(Available data):
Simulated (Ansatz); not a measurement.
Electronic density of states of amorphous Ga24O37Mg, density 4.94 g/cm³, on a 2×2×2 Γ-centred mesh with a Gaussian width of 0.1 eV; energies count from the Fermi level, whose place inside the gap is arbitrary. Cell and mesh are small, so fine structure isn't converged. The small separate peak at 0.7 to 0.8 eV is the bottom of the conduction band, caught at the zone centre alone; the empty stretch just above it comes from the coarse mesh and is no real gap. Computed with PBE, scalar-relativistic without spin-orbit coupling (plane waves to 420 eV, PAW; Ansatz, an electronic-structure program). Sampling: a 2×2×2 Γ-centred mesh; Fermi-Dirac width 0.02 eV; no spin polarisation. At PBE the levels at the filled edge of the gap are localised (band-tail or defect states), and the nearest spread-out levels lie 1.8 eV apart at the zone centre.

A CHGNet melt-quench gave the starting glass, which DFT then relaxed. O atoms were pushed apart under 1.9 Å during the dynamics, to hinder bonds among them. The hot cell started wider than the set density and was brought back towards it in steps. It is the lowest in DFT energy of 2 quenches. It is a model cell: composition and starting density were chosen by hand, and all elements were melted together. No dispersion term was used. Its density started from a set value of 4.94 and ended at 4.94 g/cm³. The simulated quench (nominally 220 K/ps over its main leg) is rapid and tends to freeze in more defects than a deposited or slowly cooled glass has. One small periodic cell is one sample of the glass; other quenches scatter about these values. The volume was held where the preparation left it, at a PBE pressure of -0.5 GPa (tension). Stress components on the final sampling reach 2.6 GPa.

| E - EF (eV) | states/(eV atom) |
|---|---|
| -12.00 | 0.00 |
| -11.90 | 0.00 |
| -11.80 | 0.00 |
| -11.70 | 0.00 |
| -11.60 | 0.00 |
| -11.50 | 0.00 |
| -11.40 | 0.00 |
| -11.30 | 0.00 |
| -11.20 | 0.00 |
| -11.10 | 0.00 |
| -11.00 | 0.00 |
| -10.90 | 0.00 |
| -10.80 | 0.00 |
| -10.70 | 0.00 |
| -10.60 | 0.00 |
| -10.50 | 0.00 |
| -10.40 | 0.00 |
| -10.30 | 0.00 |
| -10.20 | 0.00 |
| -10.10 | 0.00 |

(Work task): The lines above, starting at the one with "-11.80 | 0.00 |" and ending at the one with "-10.20 | 0.00 |", are the only ones to return, exactly as written.

(Task solution):
| -11.80 | 0.00 |
| -11.70 | 0.00 |
| -11.60 | 0.00 |
| -11.50 | 0.00 |
| -11.40 | 0.00 |
| -11.30 | 0.00 |
| -11.20 | 0.00 |
| -11.10 | 0.00 |
| -11.00 | 0.00 |
| -10.90 | 0.00 |
| -10.80 | 0.00 |
| -10.70 | 0.00 |
| -10.60 | 0.00 |
| -10.50 | 0.00 |
| -10.40 | 0.00 |
| -10.30 | 0.00 |
| -10.20 | 0.00 |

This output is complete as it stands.